+++ Supplied records +++

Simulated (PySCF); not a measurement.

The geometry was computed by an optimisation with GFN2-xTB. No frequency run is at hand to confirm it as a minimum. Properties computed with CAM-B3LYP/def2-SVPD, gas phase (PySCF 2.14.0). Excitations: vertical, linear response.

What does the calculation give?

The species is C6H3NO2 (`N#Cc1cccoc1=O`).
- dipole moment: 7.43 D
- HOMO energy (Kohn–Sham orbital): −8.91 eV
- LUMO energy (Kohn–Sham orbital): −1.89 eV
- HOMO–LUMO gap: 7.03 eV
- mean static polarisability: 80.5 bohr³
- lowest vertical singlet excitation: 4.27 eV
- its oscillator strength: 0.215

+++

- _Work instruction_
Return exactly, and only, the lines above starting at the line that contains "The species is" and ending at the line that contains "- lowest vertical singlet excitation: 4.27 eV".

- _Solution_
The species is C6H3NO2 (`N#Cc1cccoc1=O`).
- dipole moment: 7.43 D
- HOMO energy (Kohn–Sham orbital): −8.91 eV
- LUMO energy (Kohn–Sham orbital): −1.89 eV
- HOMO–LUMO gap: 7.03 eV
- mean static polarisability: 80.5 bohr³
- lowest vertical singlet excitation: 4.27 eV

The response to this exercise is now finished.